Start of Extracted information
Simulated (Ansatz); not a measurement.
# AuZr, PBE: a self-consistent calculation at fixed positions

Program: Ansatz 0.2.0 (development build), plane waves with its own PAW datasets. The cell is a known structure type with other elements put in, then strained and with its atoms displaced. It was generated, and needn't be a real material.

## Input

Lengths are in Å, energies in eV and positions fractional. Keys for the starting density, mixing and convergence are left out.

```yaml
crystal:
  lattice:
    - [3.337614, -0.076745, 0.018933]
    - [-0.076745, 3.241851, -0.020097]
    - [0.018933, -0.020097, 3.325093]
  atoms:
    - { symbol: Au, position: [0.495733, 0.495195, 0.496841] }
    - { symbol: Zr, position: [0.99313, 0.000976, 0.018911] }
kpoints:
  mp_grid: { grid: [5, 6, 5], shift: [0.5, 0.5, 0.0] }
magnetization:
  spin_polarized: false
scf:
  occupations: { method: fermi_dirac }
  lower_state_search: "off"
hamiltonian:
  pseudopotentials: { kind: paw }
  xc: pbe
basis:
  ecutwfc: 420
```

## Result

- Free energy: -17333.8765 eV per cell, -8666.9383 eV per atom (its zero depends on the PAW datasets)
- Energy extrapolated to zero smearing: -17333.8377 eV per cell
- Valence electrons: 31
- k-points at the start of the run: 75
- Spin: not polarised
End of Extracted information

**Work item:**
Everything in the data must be repeated exactly; leave no line out.

**Written answer:**
Simulated (Ansatz); not a measurement.
# AuZr, PBE: a self-consistent calculation at fixed positions

Program: Ansatz 0.2.0 (development build), plane waves with its own PAW datasets. The cell is a known structure type with other elements put in, then strained and with its atoms displaced. It was generated, and needn't be a real material.

## Input

Lengths are in Å, energies in eV and positions fractional. Keys for the starting density, mixing and convergence are left out.

```yaml
crystal:
  lattice:
    - [3.337614, -0.076745, 0.018933]
    - [-0.076745, 3.241851, -0.020097]
    - [0.018933, -0.020097, 3.325093]
  atoms:
    - { symbol: Au, position: [0.495733, 0.495195, 0.496841] }
    - { symbol: Zr, position: [0.99313, 0.000976, 0.018911] }
kpoints:
  mp_grid: { grid: [5, 6, 5], shift: [0.5, 0.5, 0.0] }
magnetization:
  spin_polarized: false
scf:
  occupations: { method: fermi_dirac }
  lower_state_search: "off"
hamiltonian:
  pseudopotentials: { kind: paw }
  xc: pbe
basis:
  ecutwfc: 420
```

## Result

- Free energy: -17333.8765 eV per cell, -8666.9383 eV per atom (its zero depends on the PAW datasets)
- Energy extrapolated to zero smearing: -17333.8377 eV per cell
- Valence electrons: 31
- k-points at the start of the run: 75
- Spin: not polarised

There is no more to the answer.